Task item: Line by line, output the material without altering anything.

Record excerpts:
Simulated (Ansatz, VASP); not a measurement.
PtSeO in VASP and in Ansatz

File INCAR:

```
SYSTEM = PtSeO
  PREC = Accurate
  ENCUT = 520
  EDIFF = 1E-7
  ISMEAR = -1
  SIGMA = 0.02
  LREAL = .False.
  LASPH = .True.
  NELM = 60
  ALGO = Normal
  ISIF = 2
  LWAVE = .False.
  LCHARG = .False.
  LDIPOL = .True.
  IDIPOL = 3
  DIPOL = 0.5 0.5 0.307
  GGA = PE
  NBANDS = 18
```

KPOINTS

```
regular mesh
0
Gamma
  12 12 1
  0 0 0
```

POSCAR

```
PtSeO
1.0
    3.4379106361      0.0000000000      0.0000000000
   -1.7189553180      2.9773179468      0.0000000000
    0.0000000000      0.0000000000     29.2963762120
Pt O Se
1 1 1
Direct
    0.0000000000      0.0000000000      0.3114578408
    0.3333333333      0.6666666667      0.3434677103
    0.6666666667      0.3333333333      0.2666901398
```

Response area:
Simulated (Ansatz, VASP); not a measurement.
PtSeO in VASP and in Ansatz

File INCAR:

```
SYSTEM = PtSeO
  PREC = Accurate
  ENCUT = 520
  EDIFF = 1E-7
  ISMEAR = -1
  SIGMA = 0.02
  LREAL = .False.
  LASPH = .True.
  NELM = 60
  ALGO = Normal
  ISIF = 2
  LWAVE = .False.
  LCHARG = .False.
  LDIPOL = .True.
  IDIPOL = 3
  DIPOL = 0.5 0.5 0.307
  GGA = PE
  NBANDS = 18
```

KPOINTS

```
regular mesh
0
Gamma
  12 12 1
  0 0 0
```

POSCAR

```
PtSeO
1.0
    3.4379106361      0.0000000000      0.0000000000
   -1.7189553180      2.9773179468      0.0000000000
    0.0000000000      0.0000000000     29.2963762120
Pt O Se
1 1 1
Direct
    0.0000000000      0.0000000000      0.3114578408
    0.3333333333      0.6666666667      0.3434677103
    0.6666666667      0.3333333333      0.2666901398
```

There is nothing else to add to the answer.